*** Opening of Dataset excerpts ***
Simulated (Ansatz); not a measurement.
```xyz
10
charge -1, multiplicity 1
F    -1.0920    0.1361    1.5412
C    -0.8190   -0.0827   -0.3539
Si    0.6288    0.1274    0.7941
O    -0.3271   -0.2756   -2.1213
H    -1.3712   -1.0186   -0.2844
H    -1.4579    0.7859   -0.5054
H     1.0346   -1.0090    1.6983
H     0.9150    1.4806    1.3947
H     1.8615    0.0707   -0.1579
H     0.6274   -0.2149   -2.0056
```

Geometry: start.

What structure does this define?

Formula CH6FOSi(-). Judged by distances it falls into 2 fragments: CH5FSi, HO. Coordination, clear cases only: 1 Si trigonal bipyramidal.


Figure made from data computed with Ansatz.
*** Close of Dataset excerpts ***

[Action item]
Repeat all of the records above exactly as they appear.

[Result]
Simulated (Ansatz); not a measurement.
```xyz
10
charge -1, multiplicity 1
F    -1.0920    0.1361    1.5412
C    -0.8190   -0.0827   -0.3539
Si    0.6288    0.1274    0.7941
O    -0.3271   -0.2756   -2.1213
H    -1.3712   -1.0186   -0.2844
H    -1.4579    0.7859   -0.5054
H     1.0346   -1.0090    1.6983
H     0.9150    1.4806    1.3947
H     1.8615    0.0707   -0.1579
H     0.6274   -0.2149   -2.0056
```

Geometry: start.

What structure does this define?

Formula CH6FOSi(-). Judged by distances it falls into 2 fragments: CH5FSi, HO. Coordination, clear cases only: 1 Si trigonal bipyramidal.


Figure made from data computed with Ansatz.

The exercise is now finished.